== REQUIREMENT ==
The lines below are to be quoted exactly, from the first through the one that contains "Preparation: random packing, a".

[Start of Attachment]
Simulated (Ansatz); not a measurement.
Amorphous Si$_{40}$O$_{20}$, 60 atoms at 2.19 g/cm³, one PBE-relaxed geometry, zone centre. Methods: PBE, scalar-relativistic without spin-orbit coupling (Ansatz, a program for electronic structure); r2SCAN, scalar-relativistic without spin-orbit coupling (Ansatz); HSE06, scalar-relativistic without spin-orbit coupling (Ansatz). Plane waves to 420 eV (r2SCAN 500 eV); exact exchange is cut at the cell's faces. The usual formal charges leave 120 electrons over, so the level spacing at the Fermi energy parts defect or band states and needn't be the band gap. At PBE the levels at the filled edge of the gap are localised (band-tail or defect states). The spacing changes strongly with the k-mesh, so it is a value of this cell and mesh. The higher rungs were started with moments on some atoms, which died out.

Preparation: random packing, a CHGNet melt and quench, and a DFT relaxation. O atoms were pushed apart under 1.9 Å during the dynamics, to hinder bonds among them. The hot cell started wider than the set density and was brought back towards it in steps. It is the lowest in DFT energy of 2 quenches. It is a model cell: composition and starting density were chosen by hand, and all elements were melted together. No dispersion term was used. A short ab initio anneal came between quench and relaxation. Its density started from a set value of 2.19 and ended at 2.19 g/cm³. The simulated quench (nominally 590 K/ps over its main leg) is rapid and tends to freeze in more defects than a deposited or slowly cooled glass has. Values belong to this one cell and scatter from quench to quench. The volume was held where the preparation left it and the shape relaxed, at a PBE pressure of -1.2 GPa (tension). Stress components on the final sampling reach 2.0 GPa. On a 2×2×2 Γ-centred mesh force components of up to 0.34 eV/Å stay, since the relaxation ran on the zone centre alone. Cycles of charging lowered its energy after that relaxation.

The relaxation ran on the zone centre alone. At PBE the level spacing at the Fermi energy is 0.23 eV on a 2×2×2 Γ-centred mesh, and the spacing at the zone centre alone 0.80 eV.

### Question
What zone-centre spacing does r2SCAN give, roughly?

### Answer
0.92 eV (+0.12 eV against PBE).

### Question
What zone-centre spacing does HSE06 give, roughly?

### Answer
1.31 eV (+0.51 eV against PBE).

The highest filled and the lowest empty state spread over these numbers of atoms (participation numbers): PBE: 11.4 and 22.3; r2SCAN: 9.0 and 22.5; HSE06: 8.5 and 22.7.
[End of Attachment]

== TASK ANSWER ==
Simulated (Ansatz); not a measurement.
Amorphous Si$_{40}$O$_{20}$, 60 atoms at 2.19 g/cm³, one PBE-relaxed geometry, zone centre. Methods: PBE, scalar-relativistic without spin-orbit coupling (Ansatz, a program for electronic structure); r2SCAN, scalar-relativistic without spin-orbit coupling (Ansatz); HSE06, scalar-relativistic without spin-orbit coupling (Ansatz). Plane waves to 420 eV (r2SCAN 500 eV); exact exchange is cut at the cell's faces. The usual formal charges leave 120 electrons over, so the level spacing at the Fermi energy parts defect or band states and needn't be the band gap. At PBE the levels at the filled edge of the gap are localised (band-tail or defect states). The spacing changes strongly with the k-mesh, so it is a value of this cell and mesh. The higher rungs were started with moments on some atoms, which died out.

Preparation: random packing, a CHGNet melt and quench, and a DFT relaxation. O atoms were pushed apart under 1.9 Å during the dynamics, to hinder bonds among them. The hot cell started wider than the set density and was brought back towards it in steps. It is the lowest in DFT energy of 2 quenches. It is a model cell: composition and starting density were chosen by hand, and all elements were melted together. No dispersion term was used. A short ab initio anneal came between quench and relaxation. Its density started from a set value of 2.19 and ended at 2.19 g/cm³. The simulated quench (nominally 590 K/ps over its main leg) is rapid and tends to freeze in more defects than a deposited or slowly cooled glass has. Values belong to this one cell and scatter from quench to quench. The volume was held where the preparation left it and the shape relaxed, at a PBE pressure of -1.2 GPa (tension). Stress components on the final sampling reach 2.0 GPa. On a 2×2×2 Γ-centred mesh force components of up to 0.34 eV/Å stay, since the relaxation ran on the zone centre alone. Cycles of charging lowered its energy after that relaxation.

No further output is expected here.